Print exactly what the entries say, line by line, from the first line down to the one with "Hardware: 4 threads", inclusive.

#### Raw data ####

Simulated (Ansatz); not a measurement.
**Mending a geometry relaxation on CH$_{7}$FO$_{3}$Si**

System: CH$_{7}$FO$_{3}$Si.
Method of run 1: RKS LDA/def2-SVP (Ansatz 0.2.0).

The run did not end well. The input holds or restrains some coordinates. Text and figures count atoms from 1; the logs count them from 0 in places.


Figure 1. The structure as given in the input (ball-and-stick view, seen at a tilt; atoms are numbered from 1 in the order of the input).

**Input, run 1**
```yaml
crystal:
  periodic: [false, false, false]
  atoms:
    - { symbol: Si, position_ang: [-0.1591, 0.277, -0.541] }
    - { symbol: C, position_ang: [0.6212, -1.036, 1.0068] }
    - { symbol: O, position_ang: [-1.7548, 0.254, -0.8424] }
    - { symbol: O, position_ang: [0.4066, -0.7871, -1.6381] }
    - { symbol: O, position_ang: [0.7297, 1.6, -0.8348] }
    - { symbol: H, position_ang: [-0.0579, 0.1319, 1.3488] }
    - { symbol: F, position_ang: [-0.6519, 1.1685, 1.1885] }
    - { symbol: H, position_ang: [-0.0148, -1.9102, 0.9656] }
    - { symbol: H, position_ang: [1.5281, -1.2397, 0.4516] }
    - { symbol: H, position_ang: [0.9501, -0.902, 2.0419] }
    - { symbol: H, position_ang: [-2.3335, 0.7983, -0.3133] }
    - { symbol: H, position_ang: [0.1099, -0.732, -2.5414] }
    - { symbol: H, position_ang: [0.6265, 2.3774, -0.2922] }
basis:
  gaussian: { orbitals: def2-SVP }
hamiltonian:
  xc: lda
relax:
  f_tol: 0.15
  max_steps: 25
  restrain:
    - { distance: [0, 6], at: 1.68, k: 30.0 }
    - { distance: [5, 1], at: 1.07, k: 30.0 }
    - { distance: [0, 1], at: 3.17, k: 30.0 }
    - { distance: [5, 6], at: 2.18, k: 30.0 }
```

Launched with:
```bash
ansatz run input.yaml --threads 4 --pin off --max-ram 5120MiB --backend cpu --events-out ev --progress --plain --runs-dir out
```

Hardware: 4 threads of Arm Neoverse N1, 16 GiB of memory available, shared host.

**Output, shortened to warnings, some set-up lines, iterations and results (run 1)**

####

- Answer space:
Simulated (Ansatz); not a measurement.
**Mending a geometry relaxation on CH$_{7}$FO$_{3}$Si**

System: CH$_{7}$FO$_{3}$Si.
Method of run 1: RKS LDA/def2-SVP (Ansatz 0.2.0).

The run did not end well. The input holds or restrains some coordinates. Text and figures count atoms from 1; the logs count them from 0 in places.


Figure 1. The structure as given in the input (ball-and-stick view, seen at a tilt; atoms are numbered from 1 in the order of the input).

**Input, run 1**
```yaml
crystal:
  periodic: [false, false, false]
  atoms:
    - { symbol: Si, position_ang: [-0.1591, 0.277, -0.541] }
    - { symbol: C, position_ang: [0.6212, -1.036, 1.0068] }
    - { symbol: O, position_ang: [-1.7548, 0.254, -0.8424] }
    - { symbol: O, position_ang: [0.4066, -0.7871, -1.6381] }
    - { symbol: O, position_ang: [0.7297, 1.6, -0.8348] }
    - { symbol: H, position_ang: [-0.0579, 0.1319, 1.3488] }
    - { symbol: F, position_ang: [-0.6519, 1.1685, 1.1885] }
    - { symbol: H, position_ang: [-0.0148, -1.9102, 0.9656] }
    - { symbol: H, position_ang: [1.5281, -1.2397, 0.4516] }
    - { symbol: H, position_ang: [0.9501, -0.902, 2.0419] }
    - { symbol: H, position_ang: [-2.3335, 0.7983, -0.3133] }
    - { symbol: H, position_ang: [0.1099, -0.732, -2.5414] }
    - { symbol: H, position_ang: [0.6265, 2.3774, -0.2922] }
basis:
  gaussian: { orbitals: def2-SVP }
hamiltonian:
  xc: lda
relax:
  f_tol: 0.15
  max_steps: 25
  restrain:
    - { distance: [0, 6], at: 1.68, k: 30.0 }
    - { distance: [5, 1], at: 1.07, k: 30.0 }
    - { distance: [0, 1], at: 3.17, k: 30.0 }
    - { distance: [5, 6], at: 2.18, k: 30.0 }
```

Launched with:
```bash
ansatz run input.yaml --threads 4 --pin off --max-ram 5120MiB --backend cpu --events-out ev --progress --plain --runs-dir out
```

Hardware: 4 threads of Arm Neoverse N1, 16 GiB of memory available, shared host.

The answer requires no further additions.